• Work request
The lines to reproduce run from the first one below to the line containing "xtb, Ansatz and", both included. Reproduce them exactly and nothing else.

┄┄┄┄┄┄┄┄┄┄

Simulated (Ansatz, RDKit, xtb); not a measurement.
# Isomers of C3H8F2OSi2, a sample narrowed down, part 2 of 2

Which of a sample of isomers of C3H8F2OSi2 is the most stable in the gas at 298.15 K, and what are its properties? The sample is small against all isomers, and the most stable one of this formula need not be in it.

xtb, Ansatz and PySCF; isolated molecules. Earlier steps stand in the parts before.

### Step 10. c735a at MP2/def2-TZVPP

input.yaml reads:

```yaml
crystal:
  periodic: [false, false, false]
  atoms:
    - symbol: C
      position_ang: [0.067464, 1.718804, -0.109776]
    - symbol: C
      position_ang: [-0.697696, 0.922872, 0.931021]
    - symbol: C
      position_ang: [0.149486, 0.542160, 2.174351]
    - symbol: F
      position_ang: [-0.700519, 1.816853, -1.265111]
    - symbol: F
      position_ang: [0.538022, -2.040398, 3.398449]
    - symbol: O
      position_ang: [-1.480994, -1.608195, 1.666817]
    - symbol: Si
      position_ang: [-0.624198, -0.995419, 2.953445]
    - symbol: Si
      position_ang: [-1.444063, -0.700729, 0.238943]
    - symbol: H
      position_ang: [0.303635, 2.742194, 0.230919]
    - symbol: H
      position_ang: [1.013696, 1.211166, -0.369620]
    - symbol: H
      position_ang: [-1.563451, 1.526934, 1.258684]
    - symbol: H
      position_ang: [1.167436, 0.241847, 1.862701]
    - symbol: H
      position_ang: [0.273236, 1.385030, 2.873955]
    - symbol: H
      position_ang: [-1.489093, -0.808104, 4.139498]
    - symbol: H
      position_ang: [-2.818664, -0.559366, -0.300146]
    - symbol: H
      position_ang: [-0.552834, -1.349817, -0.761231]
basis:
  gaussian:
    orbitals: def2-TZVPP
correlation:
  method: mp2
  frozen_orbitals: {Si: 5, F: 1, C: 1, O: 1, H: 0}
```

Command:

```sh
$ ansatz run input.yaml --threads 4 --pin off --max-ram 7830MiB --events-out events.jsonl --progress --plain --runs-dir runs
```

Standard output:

┄┄┄┄┄┄┄┄┄┄

• Answer box
Simulated (Ansatz, RDKit, xtb); not a measurement.
# Isomers of C3H8F2OSi2, a sample narrowed down, part 2 of 2

Which of a sample of isomers of C3H8F2OSi2 is the most stable in the gas at 298.15 K, and what are its properties? The sample is small against all isomers, and the most stable one of this formula need not be in it.

xtb, Ansatz and PySCF; isolated molecules. Earlier steps stand in the parts before.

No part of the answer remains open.